Action item -
Transcribe the data exactly, stopping after the "# Y2C4Ag2N4, r2SCAN" line.

——

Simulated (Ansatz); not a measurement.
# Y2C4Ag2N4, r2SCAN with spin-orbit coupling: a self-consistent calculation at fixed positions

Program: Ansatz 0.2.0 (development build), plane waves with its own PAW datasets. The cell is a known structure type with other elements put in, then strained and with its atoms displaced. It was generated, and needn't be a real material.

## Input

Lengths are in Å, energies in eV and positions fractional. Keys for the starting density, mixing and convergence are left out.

——

Task output -
Simulated (Ansatz); not a measurement.
# Y2C4Ag2N4, r2SCAN with spin-orbit coupling: a self-consistent calculation at fixed positions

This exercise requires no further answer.